DATASET EXTRACT:
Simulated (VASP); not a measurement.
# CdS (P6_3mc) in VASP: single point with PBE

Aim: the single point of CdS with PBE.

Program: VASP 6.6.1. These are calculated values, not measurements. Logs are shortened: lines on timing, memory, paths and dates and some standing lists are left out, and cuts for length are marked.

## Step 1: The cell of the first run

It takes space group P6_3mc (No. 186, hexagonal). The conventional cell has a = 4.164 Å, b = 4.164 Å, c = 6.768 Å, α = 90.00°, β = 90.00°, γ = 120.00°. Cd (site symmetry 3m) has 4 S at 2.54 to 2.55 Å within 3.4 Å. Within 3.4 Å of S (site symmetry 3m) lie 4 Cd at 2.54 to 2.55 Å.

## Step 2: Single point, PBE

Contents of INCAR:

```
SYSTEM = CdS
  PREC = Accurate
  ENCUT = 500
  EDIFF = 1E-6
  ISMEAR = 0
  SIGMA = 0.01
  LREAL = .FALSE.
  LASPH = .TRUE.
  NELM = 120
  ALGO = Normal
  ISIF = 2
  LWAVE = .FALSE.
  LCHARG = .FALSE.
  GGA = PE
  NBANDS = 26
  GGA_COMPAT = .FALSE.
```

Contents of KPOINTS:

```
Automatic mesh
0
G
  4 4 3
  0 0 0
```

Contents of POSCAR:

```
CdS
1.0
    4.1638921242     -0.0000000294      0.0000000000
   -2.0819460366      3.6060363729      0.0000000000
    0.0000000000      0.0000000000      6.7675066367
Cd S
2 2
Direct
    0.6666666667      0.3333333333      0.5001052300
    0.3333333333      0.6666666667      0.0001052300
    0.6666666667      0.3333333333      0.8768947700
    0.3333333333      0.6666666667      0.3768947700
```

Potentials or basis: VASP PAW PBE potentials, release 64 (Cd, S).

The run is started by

ASSIGNMENT:
Repeat all of the material, exactly as it reads.

EXERCISE RESPONSE:
Simulated (VASP); not a measurement.
# CdS (P6_3mc) in VASP: single point with PBE

Aim: the single point of CdS with PBE.

Program: VASP 6.6.1. These are calculated values, not measurements. Logs are shortened: lines on timing, memory, paths and dates and some standing lists are left out, and cuts for length are marked.

## Step 1: The cell of the first run

It takes space group P6_3mc (No. 186, hexagonal). The conventional cell has a = 4.164 Å, b = 4.164 Å, c = 6.768 Å, α = 90.00°, β = 90.00°, γ = 120.00°. Cd (site symmetry 3m) has 4 S at 2.54 to 2.55 Å within 3.4 Å. Within 3.4 Å of S (site symmetry 3m) lie 4 Cd at 2.54 to 2.55 Å.

## Step 2: Single point, PBE

Contents of INCAR:

```
SYSTEM = CdS
  PREC = Accurate
  ENCUT = 500
  EDIFF = 1E-6
  ISMEAR = 0
  SIGMA = 0.01
  LREAL = .FALSE.
  LASPH = .TRUE.
  NELM = 120
  ALGO = Normal
  ISIF = 2
  LWAVE = .FALSE.
  LCHARG = .FALSE.
  GGA = PE
  NBANDS = 26
  GGA_COMPAT = .FALSE.
```

Contents of KPOINTS:

```
Automatic mesh
0
G
  4 4 3
  0 0 0
```

Contents of POSCAR:

```
CdS
1.0
    4.1638921242     -0.0000000294      0.0000000000
   -2.0819460366      3.6060363729      0.0000000000
    0.0000000000      0.0000000000      6.7675066367
Cd S
2 2
Direct
    0.6666666667      0.3333333333      0.5001052300
    0.3333333333      0.6666666667      0.0001052300
    0.6666666667      0.3333333333      0.8768947700
    0.3333333333      0.6666666667      0.3768947700
```

Potentials or basis: VASP PAW PBE potentials, release 64 (Cd, S).

The run is started by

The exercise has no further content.